Activity> Some of the lines below need repeating. Reproduce exactly those between the lines holding "11.30 | 42.39 |" and "8.79 | 2.29 |", inclusive.

Data supplied>
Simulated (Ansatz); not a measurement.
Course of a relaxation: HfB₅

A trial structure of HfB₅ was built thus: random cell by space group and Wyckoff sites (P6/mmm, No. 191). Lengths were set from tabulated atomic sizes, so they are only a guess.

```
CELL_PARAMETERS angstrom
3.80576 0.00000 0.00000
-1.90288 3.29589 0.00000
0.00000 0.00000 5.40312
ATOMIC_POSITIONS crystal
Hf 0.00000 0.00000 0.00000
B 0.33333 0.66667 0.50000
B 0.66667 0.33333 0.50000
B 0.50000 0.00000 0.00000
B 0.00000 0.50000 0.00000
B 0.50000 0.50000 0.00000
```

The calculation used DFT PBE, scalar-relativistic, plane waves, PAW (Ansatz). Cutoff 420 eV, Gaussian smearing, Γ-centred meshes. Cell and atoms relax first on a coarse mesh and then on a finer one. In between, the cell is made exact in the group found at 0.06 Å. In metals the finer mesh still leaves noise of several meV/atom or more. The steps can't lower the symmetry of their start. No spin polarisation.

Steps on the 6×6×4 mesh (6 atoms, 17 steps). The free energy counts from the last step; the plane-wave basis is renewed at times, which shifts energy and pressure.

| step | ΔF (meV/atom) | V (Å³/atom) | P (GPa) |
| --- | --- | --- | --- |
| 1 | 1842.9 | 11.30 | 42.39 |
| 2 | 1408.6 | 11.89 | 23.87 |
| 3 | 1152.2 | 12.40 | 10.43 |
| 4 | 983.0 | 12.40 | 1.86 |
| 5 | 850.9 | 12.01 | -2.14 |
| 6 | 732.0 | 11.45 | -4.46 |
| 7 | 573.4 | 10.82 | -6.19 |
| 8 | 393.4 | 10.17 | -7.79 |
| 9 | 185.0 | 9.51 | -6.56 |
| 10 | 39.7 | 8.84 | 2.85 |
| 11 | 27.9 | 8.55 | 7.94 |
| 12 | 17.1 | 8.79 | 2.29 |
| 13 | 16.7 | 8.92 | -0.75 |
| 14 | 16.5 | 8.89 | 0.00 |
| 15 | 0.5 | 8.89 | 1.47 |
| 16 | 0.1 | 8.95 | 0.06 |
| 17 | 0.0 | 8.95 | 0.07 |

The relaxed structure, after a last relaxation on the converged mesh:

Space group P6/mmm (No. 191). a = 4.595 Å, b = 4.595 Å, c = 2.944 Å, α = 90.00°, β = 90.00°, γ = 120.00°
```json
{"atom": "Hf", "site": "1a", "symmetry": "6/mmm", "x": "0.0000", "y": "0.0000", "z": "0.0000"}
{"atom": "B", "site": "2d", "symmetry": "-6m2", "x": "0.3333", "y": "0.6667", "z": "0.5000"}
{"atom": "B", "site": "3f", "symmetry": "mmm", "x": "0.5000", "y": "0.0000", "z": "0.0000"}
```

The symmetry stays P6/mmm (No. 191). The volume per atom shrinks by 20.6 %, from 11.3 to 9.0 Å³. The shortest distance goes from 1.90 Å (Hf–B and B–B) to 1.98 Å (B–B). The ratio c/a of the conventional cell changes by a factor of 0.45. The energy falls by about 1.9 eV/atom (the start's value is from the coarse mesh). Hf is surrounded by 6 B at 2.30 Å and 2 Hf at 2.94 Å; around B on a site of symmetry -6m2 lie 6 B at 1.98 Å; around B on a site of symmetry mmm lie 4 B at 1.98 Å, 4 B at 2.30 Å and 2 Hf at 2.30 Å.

Expected answer>
| 1 | 1842.9 | 11.30 | 42.39 |
| 2 | 1408.6 | 11.89 | 23.87 |
| 3 | 1152.2 | 12.40 | 10.43 |
| 4 | 983.0 | 12.40 | 1.86 |
| 5 | 850.9 | 12.01 | -2.14 |
| 6 | 732.0 | 11.45 | -4.46 |
| 7 | 573.4 | 10.82 | -6.19 |
| 8 | 393.4 | 10.17 | -7.79 |
| 9 | 185.0 | 9.51 | -6.56 |
| 10 | 39.7 | 8.84 | 2.85 |
| 11 | 27.9 | 8.55 | 7.94 |
| 12 | 17.1 | 8.79 | 2.29 |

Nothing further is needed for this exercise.